_Work order_. Write out again only the lines that run from the start of the entries to the line containing "The O–Ga–O angles", both included.

- - -
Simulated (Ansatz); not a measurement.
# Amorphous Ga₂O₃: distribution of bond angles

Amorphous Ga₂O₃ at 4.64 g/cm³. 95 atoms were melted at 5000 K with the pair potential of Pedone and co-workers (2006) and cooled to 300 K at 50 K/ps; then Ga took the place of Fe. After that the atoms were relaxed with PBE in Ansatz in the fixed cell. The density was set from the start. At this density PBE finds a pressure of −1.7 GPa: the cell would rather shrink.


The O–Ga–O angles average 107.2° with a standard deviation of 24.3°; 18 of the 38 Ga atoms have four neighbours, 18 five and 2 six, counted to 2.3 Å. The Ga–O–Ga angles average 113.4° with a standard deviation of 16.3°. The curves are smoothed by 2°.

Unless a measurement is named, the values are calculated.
- - -

_Task solution_.
Simulated (Ansatz); not a measurement.
# Amorphous Ga₂O₃: distribution of bond angles

Amorphous Ga₂O₃ at 4.64 g/cm³. 95 atoms were melted at 5000 K with the pair potential of Pedone and co-workers (2006) and cooled to 300 K at 50 K/ps; then Ga took the place of Fe. After that the atoms were relaxed with PBE in Ansatz in the fixed cell. The density was set from the start. At this density PBE finds a pressure of −1.7 GPa: the cell would rather shrink.


The O–Ga–O angles average 107.2° with a standard deviation of 24.3°; 18 of the 38 Ga atoms have four neighbours, 18 five and 2 six, counted to 2.3 Å. The Ga–O–Ga angles average 113.4° with a standard deviation of 16.3°. The curves are smoothed by 2°.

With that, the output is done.